(INFORMATION SHOWN Opens)
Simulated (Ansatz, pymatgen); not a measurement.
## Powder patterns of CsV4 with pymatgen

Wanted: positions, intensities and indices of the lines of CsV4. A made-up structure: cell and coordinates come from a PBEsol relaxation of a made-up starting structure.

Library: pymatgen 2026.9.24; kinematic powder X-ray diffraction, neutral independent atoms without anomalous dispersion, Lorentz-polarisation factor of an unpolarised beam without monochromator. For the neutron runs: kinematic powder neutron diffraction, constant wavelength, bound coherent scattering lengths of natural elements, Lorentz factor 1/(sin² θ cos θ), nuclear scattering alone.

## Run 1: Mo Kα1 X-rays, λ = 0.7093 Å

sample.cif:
(INFORMATION SHOWN Closes)

◆ WORK TASK ◆
Copy each line of the records verbatim.

◆ WRITTEN REPLY ◆
Simulated (Ansatz, pymatgen); not a measurement.
## Powder patterns of CsV4 with pymatgen

Wanted: positions, intensities and indices of the lines of CsV4. A made-up structure: cell and coordinates come from a PBEsol relaxation of a made-up starting structure.

Library: pymatgen 2026.9.24; kinematic powder X-ray diffraction, neutral independent atoms without anomalous dispersion, Lorentz-polarisation factor of an unpolarised beam without monochromator. For the neutron runs: kinematic powder neutron diffraction, constant wavelength, bound coherent scattering lengths of natural elements, Lorentz factor 1/(sin² θ cos θ), nuclear scattering alone.

## Run 1: Mo Kα1 X-rays, λ = 0.7093 Å

sample.cif:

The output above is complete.